[[ DATA EXTRACTS open ]]
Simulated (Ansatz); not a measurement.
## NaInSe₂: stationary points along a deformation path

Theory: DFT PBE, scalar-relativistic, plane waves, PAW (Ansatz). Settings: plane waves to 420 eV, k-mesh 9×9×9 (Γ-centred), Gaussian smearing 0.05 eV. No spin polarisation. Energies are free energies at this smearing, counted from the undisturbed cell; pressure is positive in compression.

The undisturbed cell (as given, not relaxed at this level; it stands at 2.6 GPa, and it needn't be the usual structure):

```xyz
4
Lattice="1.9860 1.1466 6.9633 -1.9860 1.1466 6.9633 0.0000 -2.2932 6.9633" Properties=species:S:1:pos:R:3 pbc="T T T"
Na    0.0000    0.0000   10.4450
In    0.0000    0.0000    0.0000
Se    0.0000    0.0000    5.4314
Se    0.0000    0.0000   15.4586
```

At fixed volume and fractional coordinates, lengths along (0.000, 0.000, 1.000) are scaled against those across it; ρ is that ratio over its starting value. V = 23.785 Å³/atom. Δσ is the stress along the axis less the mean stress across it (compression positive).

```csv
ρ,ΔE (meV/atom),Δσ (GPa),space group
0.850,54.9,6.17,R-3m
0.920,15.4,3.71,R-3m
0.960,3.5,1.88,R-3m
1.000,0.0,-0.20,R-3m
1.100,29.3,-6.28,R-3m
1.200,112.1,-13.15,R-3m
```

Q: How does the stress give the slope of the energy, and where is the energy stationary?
[[ DATA EXTRACTS closed ]]

- [WORK ORDER]: Whatever the material above holds, copy it over exactly, line by line.

- [RESPONSE]:
Simulated (Ansatz); not a measurement.
## NaInSe₂: stationary points along a deformation path

Theory: DFT PBE, scalar-relativistic, plane waves, PAW (Ansatz). Settings: plane waves to 420 eV, k-mesh 9×9×9 (Γ-centred), Gaussian smearing 0.05 eV. No spin polarisation. Energies are free energies at this smearing, counted from the undisturbed cell; pressure is positive in compression.

The undisturbed cell (as given, not relaxed at this level; it stands at 2.6 GPa, and it needn't be the usual structure):

```xyz
4
Lattice="1.9860 1.1466 6.9633 -1.9860 1.1466 6.9633 0.0000 -2.2932 6.9633" Properties=species:S:1:pos:R:3 pbc="T T T"
Na    0.0000    0.0000   10.4450
In    0.0000    0.0000    0.0000
Se    0.0000    0.0000    5.4314
Se    0.0000    0.0000   15.4586
```

At fixed volume and fractional coordinates, lengths along (0.000, 0.000, 1.000) are scaled against those across it; ρ is that ratio over its starting value. V = 23.785 Å³/atom. Δσ is the stress along the axis less the mean stress across it (compression positive).

```csv
ρ,ΔE (meV/atom),Δσ (GPa),space group
0.850,54.9,6.17,R-3m
0.920,15.4,3.71,R-3m
0.960,3.5,1.88,R-3m
1.000,0.0,-0.20,R-3m
1.100,29.3,-6.28,R-3m
1.200,112.1,-13.15,R-3m
```

Q: How does the stress give the slope of the energy, and where is the energy stationary?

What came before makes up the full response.